▶ **DATA**
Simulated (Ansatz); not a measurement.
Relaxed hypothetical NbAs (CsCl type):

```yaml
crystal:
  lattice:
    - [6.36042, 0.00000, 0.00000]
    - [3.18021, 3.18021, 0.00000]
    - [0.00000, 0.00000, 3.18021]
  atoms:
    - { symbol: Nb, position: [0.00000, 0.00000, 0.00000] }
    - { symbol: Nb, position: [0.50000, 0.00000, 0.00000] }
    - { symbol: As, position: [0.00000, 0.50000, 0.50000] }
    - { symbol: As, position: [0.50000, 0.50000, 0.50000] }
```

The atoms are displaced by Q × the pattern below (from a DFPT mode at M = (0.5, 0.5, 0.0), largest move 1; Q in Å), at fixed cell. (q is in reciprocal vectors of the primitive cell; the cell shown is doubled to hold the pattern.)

▶ **ASSIGNMENT**
Type the records again in full, matching them exactly.

▶ **RESPONSE AREA**
Simulated (Ansatz); not a measurement.
Relaxed hypothetical NbAs (CsCl type):

```yaml
crystal:
  lattice:
    - [6.36042, 0.00000, 0.00000]
    - [3.18021, 3.18021, 0.00000]
    - [0.00000, 0.00000, 3.18021]
  atoms:
    - { symbol: Nb, position: [0.00000, 0.00000, 0.00000] }
    - { symbol: Nb, position: [0.50000, 0.00000, 0.00000] }
    - { symbol: As, position: [0.00000, 0.50000, 0.50000] }
    - { symbol: As, position: [0.50000, 0.50000, 0.50000] }
```

The atoms are displaced by Q × the pattern below (from a DFPT mode at M = (0.5, 0.5, 0.0), largest move 1; Q in Å), at fixed cell. (q is in reciprocal vectors of the primitive cell; the cell shown is doubled to hold the pattern.)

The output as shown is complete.